━━ INFORMATION SHOWN
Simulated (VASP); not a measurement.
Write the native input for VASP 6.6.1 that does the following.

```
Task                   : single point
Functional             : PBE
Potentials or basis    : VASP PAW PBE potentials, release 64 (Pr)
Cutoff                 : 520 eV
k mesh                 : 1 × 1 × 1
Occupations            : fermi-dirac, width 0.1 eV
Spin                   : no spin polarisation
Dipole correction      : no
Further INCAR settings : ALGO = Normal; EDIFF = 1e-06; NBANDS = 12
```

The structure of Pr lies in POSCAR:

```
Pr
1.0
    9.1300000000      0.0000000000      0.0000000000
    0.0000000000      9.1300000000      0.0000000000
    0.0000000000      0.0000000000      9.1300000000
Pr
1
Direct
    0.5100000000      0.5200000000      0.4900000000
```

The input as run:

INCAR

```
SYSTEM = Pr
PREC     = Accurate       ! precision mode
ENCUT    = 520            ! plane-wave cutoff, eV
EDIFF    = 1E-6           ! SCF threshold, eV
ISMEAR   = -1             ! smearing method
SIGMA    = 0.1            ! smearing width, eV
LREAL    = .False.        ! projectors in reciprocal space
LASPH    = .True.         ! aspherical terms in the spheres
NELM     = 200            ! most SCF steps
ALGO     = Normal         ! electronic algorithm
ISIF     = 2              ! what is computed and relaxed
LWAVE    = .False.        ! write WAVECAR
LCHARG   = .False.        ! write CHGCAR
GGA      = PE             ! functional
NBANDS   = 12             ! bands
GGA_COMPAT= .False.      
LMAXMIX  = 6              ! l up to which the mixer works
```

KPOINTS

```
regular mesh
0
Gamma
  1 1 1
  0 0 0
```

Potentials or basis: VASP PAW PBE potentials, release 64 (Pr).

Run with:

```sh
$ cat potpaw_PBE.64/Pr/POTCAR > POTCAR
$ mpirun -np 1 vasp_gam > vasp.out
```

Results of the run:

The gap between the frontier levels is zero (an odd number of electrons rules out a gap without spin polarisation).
━━━━

**EXERCISE:** An exact copy of the lines above, from the one containing "Potentials or basis: VASP" down to the one containing "Results of the" and including both, is the whole answer; retype it and nothing else.

**EXERCISE OUTPUT:**
Potentials or basis: VASP PAW PBE potentials, release 64 (Pr).

Run with:

```sh
$ cat potpaw_PBE.64/Pr/POTCAR > POTCAR
$ mpirun -np 1 vasp_gam > vasp.out
```

Results of the run:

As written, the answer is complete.